## [Work task]
In the entries that follow, find the line containing "A. The torsion"; from there, copy every line exactly through the line containing "On C2 (from −0.03 to 0.28 e).".

## [Given data]

--

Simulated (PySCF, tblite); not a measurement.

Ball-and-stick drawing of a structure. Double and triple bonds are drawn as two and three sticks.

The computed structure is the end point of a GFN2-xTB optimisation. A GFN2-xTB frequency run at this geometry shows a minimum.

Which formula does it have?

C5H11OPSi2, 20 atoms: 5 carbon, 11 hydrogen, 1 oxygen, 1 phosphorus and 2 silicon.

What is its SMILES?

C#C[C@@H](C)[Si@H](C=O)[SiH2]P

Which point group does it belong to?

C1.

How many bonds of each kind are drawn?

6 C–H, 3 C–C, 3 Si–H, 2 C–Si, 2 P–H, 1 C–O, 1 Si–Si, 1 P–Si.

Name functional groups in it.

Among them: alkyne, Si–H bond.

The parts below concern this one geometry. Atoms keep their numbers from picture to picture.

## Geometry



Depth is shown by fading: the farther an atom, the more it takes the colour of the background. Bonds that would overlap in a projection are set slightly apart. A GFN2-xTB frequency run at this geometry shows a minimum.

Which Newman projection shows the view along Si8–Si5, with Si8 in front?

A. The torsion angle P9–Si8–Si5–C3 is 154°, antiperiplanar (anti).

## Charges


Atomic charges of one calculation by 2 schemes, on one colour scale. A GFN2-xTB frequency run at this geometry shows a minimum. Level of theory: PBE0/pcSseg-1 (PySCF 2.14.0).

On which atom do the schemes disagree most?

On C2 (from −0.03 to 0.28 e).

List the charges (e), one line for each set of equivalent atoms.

--

## [Written answer]
A. The torsion angle P9–Si8–Si5–C3 is 154°, antiperiplanar (anti).

## Charges


Atomic charges of one calculation by 2 schemes, on one colour scale. A GFN2-xTB frequency run at this geometry shows a minimum. Level of theory: PBE0/pcSseg-1 (PySCF 2.14.0).

On which atom do the schemes disagree most?

On C2 (from −0.03 to 0.28 e).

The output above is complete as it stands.